## Work instruction
Copy every record exactly, with nothing left out.

Start of Block

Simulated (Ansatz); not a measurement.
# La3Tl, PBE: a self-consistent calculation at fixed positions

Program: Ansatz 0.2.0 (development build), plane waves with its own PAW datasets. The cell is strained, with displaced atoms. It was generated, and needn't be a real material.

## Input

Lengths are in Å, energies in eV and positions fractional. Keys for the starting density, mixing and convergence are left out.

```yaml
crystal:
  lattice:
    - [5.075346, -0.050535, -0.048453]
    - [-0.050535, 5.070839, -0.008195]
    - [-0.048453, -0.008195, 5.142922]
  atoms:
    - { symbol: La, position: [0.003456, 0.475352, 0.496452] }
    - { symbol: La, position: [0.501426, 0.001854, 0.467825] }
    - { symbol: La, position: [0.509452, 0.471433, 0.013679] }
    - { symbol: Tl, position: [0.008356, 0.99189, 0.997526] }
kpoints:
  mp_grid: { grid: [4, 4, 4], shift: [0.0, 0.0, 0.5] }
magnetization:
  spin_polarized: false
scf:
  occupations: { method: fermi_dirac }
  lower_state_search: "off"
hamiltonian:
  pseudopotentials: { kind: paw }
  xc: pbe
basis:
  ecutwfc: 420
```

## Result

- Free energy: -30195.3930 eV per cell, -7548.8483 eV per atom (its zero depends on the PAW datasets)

End of Block

## Exercise answer
Simulated (Ansatz); not a measurement.
# La3Tl, PBE: a self-consistent calculation at fixed positions

Program: Ansatz 0.2.0 (development build), plane waves with its own PAW datasets. The cell is strained, with displaced atoms. It was generated, and needn't be a real material.

## Input

Lengths are in Å, energies in eV and positions fractional. Keys for the starting density, mixing and convergence are left out.

```yaml
crystal:
  lattice:
    - [5.075346, -0.050535, -0.048453]
    - [-0.050535, 5.070839, -0.008195]
    - [-0.048453, -0.008195, 5.142922]
  atoms:
    - { symbol: La, position: [0.003456, 0.475352, 0.496452] }
    - { symbol: La, position: [0.501426, 0.001854, 0.467825] }
    - { symbol: La, position: [0.509452, 0.471433, 0.013679] }
    - { symbol: Tl, position: [0.008356, 0.99189, 0.997526] }
kpoints:
  mp_grid: { grid: [4, 4, 4], shift: [0.0, 0.0, 0.5] }
magnetization:
  spin_polarized: false
scf:
  occupations: { method: fermi_dirac }
  lower_state_search: "off"
hamiltonian:
  pseudopotentials: { kind: paw }
  xc: pbe
basis:
  ecutwfc: 420
```

## Result

- Free energy: -30195.3930 eV per cell, -7548.8483 eV per atom (its zero depends on the PAW datasets)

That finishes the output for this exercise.